Dataset excerpts:
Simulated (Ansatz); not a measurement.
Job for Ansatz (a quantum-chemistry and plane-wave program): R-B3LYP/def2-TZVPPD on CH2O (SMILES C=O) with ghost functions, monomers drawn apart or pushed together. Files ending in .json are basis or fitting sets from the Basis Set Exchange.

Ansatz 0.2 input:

Assigned task: Return every record above exactly, line by line.

Task answer:
Simulated (Ansatz); not a measurement.
Job for Ansatz (a quantum-chemistry and plane-wave program): R-B3LYP/def2-TZVPPD on CH2O (SMILES C=O) with ghost functions, monomers drawn apart or pushed together. Files ending in .json are basis or fitting sets from the Basis Set Exchange.

Ansatz 0.2 input:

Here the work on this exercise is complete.